*Assigned task*.
Retype word for word the lines of the data below, from the first to the one bearing "PySCF and tblite.", with that one included.

Stored data: Begin

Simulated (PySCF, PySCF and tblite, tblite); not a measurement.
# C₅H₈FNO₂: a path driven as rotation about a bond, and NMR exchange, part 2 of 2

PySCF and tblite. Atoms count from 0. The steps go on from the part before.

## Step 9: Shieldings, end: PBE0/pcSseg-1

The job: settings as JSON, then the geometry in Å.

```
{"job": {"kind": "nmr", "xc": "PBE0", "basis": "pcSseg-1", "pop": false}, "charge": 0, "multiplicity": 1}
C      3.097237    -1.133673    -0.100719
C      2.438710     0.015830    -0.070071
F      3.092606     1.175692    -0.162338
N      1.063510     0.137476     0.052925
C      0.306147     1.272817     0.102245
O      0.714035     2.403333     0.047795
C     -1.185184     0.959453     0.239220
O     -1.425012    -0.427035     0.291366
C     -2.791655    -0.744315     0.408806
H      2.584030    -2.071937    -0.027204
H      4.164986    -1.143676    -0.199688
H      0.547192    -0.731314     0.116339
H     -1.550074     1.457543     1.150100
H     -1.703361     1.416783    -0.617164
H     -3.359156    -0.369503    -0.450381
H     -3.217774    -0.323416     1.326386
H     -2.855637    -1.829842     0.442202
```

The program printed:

Stored data: End

*Result*.
Simulated (PySCF, PySCF and tblite, tblite); not a measurement.
# C₅H₈FNO₂: a path driven as rotation about a bond, and NMR exchange, part 2 of 2

PySCF and tblite. Atoms count from 0. The steps go on from the part before.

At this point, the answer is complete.